- _Work task_
Each record below should be printed exactly as it was written.

- _Given data_
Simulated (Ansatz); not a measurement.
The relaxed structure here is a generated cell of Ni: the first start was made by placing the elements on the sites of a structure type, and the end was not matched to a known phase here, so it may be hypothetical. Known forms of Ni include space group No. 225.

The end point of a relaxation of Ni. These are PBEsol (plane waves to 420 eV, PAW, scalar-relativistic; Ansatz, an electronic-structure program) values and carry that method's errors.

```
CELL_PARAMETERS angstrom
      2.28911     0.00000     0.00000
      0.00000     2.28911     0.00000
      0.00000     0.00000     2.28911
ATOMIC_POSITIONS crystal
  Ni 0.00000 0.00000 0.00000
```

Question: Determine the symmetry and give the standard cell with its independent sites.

- _Exercise answer_
Simulated (Ansatz); not a measurement.
The relaxed structure here is a generated cell of Ni: the first start was made by placing the elements on the sites of a structure type, and the end was not matched to a known phase here, so it may be hypothetical. Known forms of Ni include space group No. 225.

The end point of a relaxation of Ni. These are PBEsol (plane waves to 420 eV, PAW, scalar-relativistic; Ansatz, an electronic-structure program) values and carry that method's errors.

```
CELL_PARAMETERS angstrom
      2.28911     0.00000     0.00000
      0.00000     2.28911     0.00000
      0.00000     0.00000     2.28911
ATOMIC_POSITIONS crystal
  Ni 0.00000 0.00000 0.00000
```

Question: Determine the symmetry and give the standard cell with its independent sites.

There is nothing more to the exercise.